§ **Dataset content**
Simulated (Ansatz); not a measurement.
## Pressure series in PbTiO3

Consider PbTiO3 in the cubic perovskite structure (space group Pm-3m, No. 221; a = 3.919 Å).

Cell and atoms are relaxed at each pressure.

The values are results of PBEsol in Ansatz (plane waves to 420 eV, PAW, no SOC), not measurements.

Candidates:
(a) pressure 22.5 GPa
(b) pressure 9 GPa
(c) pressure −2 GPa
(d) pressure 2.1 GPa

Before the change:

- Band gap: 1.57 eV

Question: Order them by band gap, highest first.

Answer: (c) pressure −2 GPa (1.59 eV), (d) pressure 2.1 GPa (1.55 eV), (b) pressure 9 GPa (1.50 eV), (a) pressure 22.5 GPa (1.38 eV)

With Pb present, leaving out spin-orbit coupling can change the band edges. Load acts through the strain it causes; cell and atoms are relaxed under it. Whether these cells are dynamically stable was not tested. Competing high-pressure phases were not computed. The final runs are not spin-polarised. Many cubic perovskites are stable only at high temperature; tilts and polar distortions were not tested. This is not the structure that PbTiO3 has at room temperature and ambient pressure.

§ **Work task**
Using the material above, restate each entry exactly as it stands.

§ **Worked solution**
Simulated (Ansatz); not a measurement.
## Pressure series in PbTiO3

Consider PbTiO3 in the cubic perovskite structure (space group Pm-3m, No. 221; a = 3.919 Å).

Cell and atoms are relaxed at each pressure.

The values are results of PBEsol in Ansatz (plane waves to 420 eV, PAW, no SOC), not measurements.

Candidates:
(a) pressure 22.5 GPa
(b) pressure 9 GPa
(c) pressure −2 GPa
(d) pressure 2.1 GPa

Before the change:

- Band gap: 1.57 eV

Question: Order them by band gap, highest first.

Answer: (c) pressure −2 GPa (1.59 eV), (d) pressure 2.1 GPa (1.55 eV), (b) pressure 9 GPa (1.50 eV), (a) pressure 22.5 GPa (1.38 eV)

With Pb present, leaving out spin-orbit coupling can change the band edges. Load acts through the strain it causes; cell and atoms are relaxed under it. Whether these cells are dynamically stable was not tested. Competing high-pressure phases were not computed. The final runs are not spin-polarised. Many cubic perovskites are stable only at high temperature; tilts and polar distortions were not tested. This is not the structure that PbTiO3 has at room temperature and ambient pressure.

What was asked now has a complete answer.